Input data:
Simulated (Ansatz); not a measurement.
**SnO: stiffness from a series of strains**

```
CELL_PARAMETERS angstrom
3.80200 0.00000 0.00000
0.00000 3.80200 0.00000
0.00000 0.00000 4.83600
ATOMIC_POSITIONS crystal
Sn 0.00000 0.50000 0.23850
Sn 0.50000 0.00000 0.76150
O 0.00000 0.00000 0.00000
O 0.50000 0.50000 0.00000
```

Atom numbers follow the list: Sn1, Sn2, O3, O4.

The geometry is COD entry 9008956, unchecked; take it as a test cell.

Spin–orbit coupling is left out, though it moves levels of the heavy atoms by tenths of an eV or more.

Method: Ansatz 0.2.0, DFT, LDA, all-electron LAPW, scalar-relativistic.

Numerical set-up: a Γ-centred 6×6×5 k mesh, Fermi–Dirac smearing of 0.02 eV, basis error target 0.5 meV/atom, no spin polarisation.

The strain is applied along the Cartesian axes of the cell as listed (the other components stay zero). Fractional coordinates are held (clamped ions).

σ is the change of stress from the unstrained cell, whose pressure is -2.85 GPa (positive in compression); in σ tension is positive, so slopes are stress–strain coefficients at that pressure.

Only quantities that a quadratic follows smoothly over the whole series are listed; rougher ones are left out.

Work instruction: Return the entries in full, keeping every line exactly as it is.

Exercise answer:
Simulated (Ansatz); not a measurement.
**SnO: stiffness from a series of strains**

```
CELL_PARAMETERS angstrom
3.80200 0.00000 0.00000
0.00000 3.80200 0.00000
0.00000 0.00000 4.83600
ATOMIC_POSITIONS crystal
Sn 0.00000 0.50000 0.23850
Sn 0.50000 0.00000 0.76150
O 0.00000 0.00000 0.00000
O 0.50000 0.50000 0.00000
```

Atom numbers follow the list: Sn1, Sn2, O3, O4.

The geometry is COD entry 9008956, unchecked; take it as a test cell.

Spin–orbit coupling is left out, though it moves levels of the heavy atoms by tenths of an eV or more.

Method: Ansatz 0.2.0, DFT, LDA, all-electron LAPW, scalar-relativistic.

Numerical set-up: a Γ-centred 6×6×5 k mesh, Fermi–Dirac smearing of 0.02 eV, basis error target 0.5 meV/atom, no spin polarisation.

The strain is applied along the Cartesian axes of the cell as listed (the other components stay zero). Fractional coordinates are held (clamped ions).

σ is the change of stress from the unstrained cell, whose pressure is -2.85 GPa (positive in compression); in σ tension is positive, so slopes are stress–strain coefficients at that pressure.

Only quantities that a quadratic follows smoothly over the whole series are listed; rougher ones are left out.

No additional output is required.